*WORK INSTRUCTION:* The answer should contain every entry below, copied exactly.

*SUPPLIED MATERIAL:*
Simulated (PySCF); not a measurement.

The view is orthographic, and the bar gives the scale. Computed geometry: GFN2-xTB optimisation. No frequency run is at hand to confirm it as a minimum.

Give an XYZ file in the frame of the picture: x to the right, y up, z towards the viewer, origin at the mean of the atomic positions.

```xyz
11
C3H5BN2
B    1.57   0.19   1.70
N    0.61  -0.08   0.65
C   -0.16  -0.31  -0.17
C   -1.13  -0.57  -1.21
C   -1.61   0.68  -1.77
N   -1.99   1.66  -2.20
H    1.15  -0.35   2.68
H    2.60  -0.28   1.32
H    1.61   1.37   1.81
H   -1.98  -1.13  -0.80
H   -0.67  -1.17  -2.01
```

*WRITTEN REPLY:*
Simulated (PySCF); not a measurement.

The view is orthographic, and the bar gives the scale. Computed geometry: GFN2-xTB optimisation. No frequency run is at hand to confirm it as a minimum.

Give an XYZ file in the frame of the picture: x to the right, y up, z towards the viewer, origin at the mean of the atomic positions.

```xyz
11
C3H5BN2
B    1.57   0.19   1.70
N    0.61  -0.08   0.65
C   -0.16  -0.31  -0.17
C   -1.13  -0.57  -1.21
C   -1.61   0.68  -1.77
N   -1.99   1.66  -2.20
H    1.15  -0.35   2.68
H    2.60  -0.28   1.32
H    1.61   1.37   1.81
H   -1.98  -1.13  -0.80
H   -0.67  -1.17  -2.01
```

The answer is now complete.